**Work request**
Write out again only the lines that run from the start of the entries to the line containing "Now the one-shot", both included.

**Dataset**
Start of Block

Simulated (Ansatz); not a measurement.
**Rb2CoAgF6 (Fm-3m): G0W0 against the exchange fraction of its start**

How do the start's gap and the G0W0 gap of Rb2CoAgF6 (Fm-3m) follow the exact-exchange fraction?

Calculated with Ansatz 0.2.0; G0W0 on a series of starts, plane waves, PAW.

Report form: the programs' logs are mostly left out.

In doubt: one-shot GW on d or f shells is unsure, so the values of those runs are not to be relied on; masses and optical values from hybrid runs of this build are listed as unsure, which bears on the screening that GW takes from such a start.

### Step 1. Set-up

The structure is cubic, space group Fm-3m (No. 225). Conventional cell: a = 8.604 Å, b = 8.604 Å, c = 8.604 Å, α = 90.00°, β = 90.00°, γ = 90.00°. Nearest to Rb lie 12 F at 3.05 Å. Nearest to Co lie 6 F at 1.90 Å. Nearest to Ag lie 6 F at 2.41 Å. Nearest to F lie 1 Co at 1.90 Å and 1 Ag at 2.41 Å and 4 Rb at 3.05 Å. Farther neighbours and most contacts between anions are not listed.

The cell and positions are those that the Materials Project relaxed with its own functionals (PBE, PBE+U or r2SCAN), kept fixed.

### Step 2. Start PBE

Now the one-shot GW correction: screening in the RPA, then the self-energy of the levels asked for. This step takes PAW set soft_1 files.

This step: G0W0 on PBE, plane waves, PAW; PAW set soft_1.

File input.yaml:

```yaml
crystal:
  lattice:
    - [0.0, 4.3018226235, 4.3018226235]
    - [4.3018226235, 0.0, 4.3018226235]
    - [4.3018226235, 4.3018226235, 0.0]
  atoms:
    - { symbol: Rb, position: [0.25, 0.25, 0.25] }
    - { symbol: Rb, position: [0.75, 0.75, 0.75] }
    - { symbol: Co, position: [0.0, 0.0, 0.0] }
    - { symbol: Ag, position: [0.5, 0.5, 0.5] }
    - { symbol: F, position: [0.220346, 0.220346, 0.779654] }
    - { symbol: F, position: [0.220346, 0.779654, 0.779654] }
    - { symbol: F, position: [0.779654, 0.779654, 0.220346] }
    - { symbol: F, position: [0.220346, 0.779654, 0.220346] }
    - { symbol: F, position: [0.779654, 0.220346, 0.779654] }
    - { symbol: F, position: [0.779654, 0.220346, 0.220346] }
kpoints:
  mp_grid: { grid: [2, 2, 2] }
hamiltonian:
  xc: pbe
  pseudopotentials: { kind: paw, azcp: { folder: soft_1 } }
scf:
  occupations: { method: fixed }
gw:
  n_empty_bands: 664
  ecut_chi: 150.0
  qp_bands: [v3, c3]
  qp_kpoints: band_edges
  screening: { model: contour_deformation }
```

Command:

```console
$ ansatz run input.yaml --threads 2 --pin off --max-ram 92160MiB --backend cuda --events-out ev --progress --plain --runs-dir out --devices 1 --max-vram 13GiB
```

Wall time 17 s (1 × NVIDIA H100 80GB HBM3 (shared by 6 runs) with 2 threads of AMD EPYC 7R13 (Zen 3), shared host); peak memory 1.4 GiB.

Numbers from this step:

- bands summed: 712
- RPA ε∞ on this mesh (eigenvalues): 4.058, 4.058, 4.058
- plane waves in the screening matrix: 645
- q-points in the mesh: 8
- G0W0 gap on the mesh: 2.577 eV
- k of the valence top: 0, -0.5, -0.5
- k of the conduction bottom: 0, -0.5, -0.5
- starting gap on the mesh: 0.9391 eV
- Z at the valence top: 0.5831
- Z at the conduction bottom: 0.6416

End of Block

**Response area**
Simulated (Ansatz); not a measurement.
**Rb2CoAgF6 (Fm-3m): G0W0 against the exchange fraction of its start**

How do the start's gap and the G0W0 gap of Rb2CoAgF6 (Fm-3m) follow the exact-exchange fraction?

Calculated with Ansatz 0.2.0; G0W0 on a series of starts, plane waves, PAW.

Report form: the programs' logs are mostly left out.

In doubt: one-shot GW on d or f shells is unsure, so the values of those runs are not to be relied on; masses and optical values from hybrid runs of this build are listed as unsure, which bears on the screening that GW takes from such a start.

### Step 1. Set-up

The structure is cubic, space group Fm-3m (No. 225). Conventional cell: a = 8.604 Å, b = 8.604 Å, c = 8.604 Å, α = 90.00°, β = 90.00°, γ = 90.00°. Nearest to Rb lie 12 F at 3.05 Å. Nearest to Co lie 6 F at 1.90 Å. Nearest to Ag lie 6 F at 2.41 Å. Nearest to F lie 1 Co at 1.90 Å and 1 Ag at 2.41 Å and 4 Rb at 3.05 Å. Farther neighbours and most contacts between anions are not listed.

The cell and positions are those that the Materials Project relaxed with its own functionals (PBE, PBE+U or r2SCAN), kept fixed.

### Step 2. Start PBE

Now the one-shot GW correction: screening in the RPA, then the self-energy of the levels asked for. This step takes PAW set soft_1 files.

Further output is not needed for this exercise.